### Given data:
========================
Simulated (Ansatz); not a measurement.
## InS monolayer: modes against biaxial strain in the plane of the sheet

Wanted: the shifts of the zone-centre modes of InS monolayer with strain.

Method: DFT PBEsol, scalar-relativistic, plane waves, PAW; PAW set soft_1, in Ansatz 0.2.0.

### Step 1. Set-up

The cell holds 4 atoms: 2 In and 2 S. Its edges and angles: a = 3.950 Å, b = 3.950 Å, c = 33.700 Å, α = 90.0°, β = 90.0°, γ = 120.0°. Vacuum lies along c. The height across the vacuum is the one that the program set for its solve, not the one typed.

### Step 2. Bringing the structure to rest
========================

### Action item:
Every line in the data above has to be retyped exactly.

### Task answer:
Simulated (Ansatz); not a measurement.
## InS monolayer: modes against biaxial strain in the plane of the sheet

Wanted: the shifts of the zone-centre modes of InS monolayer with strain.

Method: DFT PBEsol, scalar-relativistic, plane waves, PAW; PAW set soft_1, in Ansatz 0.2.0.

### Step 1. Set-up

The cell holds 4 atoms: 2 In and 2 S. Its edges and angles: a = 3.950 Å, b = 3.950 Å, c = 33.700 Å, α = 90.0°, β = 90.0°, γ = 120.0°. Vacuum lies along c. The height across the vacuum is the one that the program set for its solve, not the one typed.

### Step 2. Bringing the structure to rest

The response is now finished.